Activity: Each entry that follows should be written again verbatim.

Data for analysis:
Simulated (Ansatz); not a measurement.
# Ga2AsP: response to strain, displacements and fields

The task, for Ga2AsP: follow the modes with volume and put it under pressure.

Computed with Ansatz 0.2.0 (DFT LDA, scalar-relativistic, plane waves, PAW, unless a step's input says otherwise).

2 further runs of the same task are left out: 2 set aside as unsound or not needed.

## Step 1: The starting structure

Answer section:
Simulated (Ansatz); not a measurement.
# Ga2AsP: response to strain, displacements and fields

The task, for Ga2AsP: follow the modes with volume and put it under pressure.

Computed with Ansatz 0.2.0 (DFT LDA, scalar-relativistic, plane waves, PAW, unless a step's input says otherwise).

2 further runs of the same task are left out: 2 set aside as unsound or not needed.

## Step 1: The starting structure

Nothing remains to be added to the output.